* Task item: Reproduce exactly, and only, the lines running from the start of the entries below to the line containing "These are results".

****************************************

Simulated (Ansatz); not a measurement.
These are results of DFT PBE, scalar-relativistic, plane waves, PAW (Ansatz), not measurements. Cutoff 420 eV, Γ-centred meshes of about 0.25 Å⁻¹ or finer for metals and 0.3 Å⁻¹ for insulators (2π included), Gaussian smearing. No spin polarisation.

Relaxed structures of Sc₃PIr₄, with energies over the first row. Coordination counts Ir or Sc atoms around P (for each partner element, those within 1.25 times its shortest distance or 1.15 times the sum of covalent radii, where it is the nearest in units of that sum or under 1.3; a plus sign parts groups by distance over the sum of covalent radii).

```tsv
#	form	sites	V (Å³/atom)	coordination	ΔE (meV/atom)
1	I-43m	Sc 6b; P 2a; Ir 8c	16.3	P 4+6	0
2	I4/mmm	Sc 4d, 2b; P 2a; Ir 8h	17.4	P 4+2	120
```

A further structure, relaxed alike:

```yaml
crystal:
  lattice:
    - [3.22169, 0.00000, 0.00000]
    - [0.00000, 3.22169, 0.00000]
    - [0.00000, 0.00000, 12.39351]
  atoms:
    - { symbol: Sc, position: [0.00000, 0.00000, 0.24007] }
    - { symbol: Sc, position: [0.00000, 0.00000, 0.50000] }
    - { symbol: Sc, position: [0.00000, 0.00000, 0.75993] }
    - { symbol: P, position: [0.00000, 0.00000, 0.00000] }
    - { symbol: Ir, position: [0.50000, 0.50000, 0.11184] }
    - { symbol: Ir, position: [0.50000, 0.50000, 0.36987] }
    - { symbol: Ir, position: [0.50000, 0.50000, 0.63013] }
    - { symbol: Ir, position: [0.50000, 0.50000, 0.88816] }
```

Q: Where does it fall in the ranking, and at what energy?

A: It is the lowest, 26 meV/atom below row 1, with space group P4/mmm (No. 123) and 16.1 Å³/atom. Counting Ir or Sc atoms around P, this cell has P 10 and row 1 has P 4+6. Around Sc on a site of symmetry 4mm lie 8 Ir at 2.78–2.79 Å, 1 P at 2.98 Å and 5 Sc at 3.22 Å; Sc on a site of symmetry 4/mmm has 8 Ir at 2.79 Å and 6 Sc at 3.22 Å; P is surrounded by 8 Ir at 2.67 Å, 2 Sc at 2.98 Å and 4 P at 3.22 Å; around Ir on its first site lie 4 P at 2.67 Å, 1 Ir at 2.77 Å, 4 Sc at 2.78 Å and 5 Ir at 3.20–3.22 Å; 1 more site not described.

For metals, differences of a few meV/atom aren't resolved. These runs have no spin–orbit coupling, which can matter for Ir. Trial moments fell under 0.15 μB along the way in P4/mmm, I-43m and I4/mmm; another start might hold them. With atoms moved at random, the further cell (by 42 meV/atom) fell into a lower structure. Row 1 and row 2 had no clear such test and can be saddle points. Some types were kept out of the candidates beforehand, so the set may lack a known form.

****************************************

* Task result:
Simulated (Ansatz); not a measurement.
These are results of DFT PBE, scalar-relativistic, plane waves, PAW (Ansatz), not measurements. Cutoff 420 eV, Γ-centred meshes of about 0.25 Å⁻¹ or finer for metals and 0.3 Å⁻¹ for insulators (2π included), Gaussian smearing. No spin polarisation.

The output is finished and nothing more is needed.